• Action item:
Retype the data below in full, keeping every character as it is.

--*--
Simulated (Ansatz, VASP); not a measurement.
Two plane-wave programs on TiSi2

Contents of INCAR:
--*--

• Response:
Simulated (Ansatz, VASP); not a measurement.
Two plane-wave programs on TiSi2

Contents of INCAR:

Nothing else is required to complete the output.